▶ **Exercise**
Start at the first line of the material below and retype each line through the one containing "A: This is the", exactly.

▶ **Available data**
========

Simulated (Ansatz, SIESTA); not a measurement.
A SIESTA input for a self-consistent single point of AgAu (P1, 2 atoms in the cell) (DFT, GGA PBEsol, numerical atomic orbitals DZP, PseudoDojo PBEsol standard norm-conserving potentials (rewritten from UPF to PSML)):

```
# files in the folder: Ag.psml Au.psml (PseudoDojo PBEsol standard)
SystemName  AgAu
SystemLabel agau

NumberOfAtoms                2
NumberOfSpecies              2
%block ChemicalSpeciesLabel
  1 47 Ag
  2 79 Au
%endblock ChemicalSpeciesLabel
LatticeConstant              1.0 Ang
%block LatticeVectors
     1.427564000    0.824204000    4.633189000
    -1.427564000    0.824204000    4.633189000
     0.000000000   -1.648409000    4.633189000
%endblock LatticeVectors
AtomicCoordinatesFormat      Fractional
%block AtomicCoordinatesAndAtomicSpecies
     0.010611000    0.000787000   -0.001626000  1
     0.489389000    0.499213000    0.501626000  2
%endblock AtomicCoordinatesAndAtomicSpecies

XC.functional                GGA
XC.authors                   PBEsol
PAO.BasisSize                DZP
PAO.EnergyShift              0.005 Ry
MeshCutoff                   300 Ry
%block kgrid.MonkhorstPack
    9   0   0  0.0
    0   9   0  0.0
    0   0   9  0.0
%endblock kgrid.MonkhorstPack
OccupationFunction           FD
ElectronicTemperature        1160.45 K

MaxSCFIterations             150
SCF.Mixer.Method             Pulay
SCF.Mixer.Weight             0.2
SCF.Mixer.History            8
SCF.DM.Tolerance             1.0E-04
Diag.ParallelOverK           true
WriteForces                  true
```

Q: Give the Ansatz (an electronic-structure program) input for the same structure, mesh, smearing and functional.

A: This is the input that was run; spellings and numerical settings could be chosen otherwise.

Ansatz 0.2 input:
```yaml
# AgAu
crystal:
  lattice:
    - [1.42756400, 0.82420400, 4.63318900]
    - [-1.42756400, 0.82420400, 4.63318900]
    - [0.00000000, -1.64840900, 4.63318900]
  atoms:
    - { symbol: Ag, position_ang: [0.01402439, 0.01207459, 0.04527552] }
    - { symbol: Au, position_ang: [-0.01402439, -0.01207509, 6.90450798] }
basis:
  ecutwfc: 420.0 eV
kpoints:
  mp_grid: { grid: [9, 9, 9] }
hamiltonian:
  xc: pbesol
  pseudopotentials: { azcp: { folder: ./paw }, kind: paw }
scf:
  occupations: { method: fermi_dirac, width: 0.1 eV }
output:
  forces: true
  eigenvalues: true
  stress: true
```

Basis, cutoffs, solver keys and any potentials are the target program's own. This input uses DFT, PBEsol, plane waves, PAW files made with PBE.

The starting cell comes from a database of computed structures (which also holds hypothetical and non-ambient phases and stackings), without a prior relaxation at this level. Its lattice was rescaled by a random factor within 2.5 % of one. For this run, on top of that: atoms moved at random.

========

▶ **Solution**
Simulated (Ansatz, SIESTA); not a measurement.
A SIESTA input for a self-consistent single point of AgAu (P1, 2 atoms in the cell) (DFT, GGA PBEsol, numerical atomic orbitals DZP, PseudoDojo PBEsol standard norm-conserving potentials (rewritten from UPF to PSML)):

```
# files in the folder: Ag.psml Au.psml (PseudoDojo PBEsol standard)
SystemName  AgAu
SystemLabel agau

NumberOfAtoms                2
NumberOfSpecies              2
%block ChemicalSpeciesLabel
  1 47 Ag
  2 79 Au
%endblock ChemicalSpeciesLabel
LatticeConstant              1.0 Ang
%block LatticeVectors
     1.427564000    0.824204000    4.633189000
    -1.427564000    0.824204000    4.633189000
     0.000000000   -1.648409000    4.633189000
%endblock LatticeVectors
AtomicCoordinatesFormat      Fractional
%block AtomicCoordinatesAndAtomicSpecies
     0.010611000    0.000787000   -0.001626000  1
     0.489389000    0.499213000    0.501626000  2
%endblock AtomicCoordinatesAndAtomicSpecies

XC.functional                GGA
XC.authors                   PBEsol
PAO.BasisSize                DZP
PAO.EnergyShift              0.005 Ry
MeshCutoff                   300 Ry
%block kgrid.MonkhorstPack
    9   0   0  0.0
    0   9   0  0.0
    0   0   9  0.0
%endblock kgrid.MonkhorstPack
OccupationFunction           FD
ElectronicTemperature        1160.45 K

MaxSCFIterations             150
SCF.Mixer.Method             Pulay
SCF.Mixer.Weight             0.2
SCF.Mixer.History            8
SCF.DM.Tolerance             1.0E-04
Diag.ParallelOverK           true
WriteForces                  true
```

Q: Give the Ansatz (an electronic-structure program) input for the same structure, mesh, smearing and functional.

A: This is the input that was run; spellings and numerical settings could be chosen otherwise.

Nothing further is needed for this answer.